ASSIGNED TASK: Every line in the records below between the one holding "Density of states of" and the one holding "It is a metal.", inclusive, is to be set down exactly; all other lines are to be left out.

::::::::

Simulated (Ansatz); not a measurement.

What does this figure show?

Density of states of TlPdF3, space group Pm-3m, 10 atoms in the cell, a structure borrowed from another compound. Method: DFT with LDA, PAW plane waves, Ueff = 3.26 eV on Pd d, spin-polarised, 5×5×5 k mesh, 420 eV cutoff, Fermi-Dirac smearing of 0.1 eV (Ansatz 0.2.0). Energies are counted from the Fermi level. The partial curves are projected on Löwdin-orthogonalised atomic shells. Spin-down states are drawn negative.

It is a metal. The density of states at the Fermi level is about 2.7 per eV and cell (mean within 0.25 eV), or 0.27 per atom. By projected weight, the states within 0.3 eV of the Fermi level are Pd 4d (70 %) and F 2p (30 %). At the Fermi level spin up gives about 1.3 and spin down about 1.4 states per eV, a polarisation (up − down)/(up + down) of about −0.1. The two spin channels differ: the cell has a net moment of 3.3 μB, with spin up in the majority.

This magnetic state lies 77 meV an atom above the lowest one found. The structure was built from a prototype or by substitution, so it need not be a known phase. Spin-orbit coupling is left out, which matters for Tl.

::::::::

ANSWER BOX:
Density of states of TlPdF3, space group Pm-3m, 10 atoms in the cell, a structure borrowed from another compound. Method: DFT with LDA, PAW plane waves, Ueff = 3.26 eV on Pd d, spin-polarised, 5×5×5 k mesh, 420 eV cutoff, Fermi-Dirac smearing of 0.1 eV (Ansatz 0.2.0). Energies are counted from the Fermi level. The partial curves are projected on Löwdin-orthogonalised atomic shells. Spin-down states are drawn negative.

It is a metal. The density of states at the Fermi level is about 2.7 per eV and cell (mean within 0.25 eV), or 0.27 per atom. By projected weight, the states within 0.3 eV of the Fermi level are Pd 4d (70 %) and F 2p (30 %). At the Fermi level spin up gives about 1.3 and spin down about 1.4 states per eV, a polarisation (up − down)/(up + down) of about −0.1. The two spin channels differ: the cell has a net moment of 3.3 μB, with spin up in the majority.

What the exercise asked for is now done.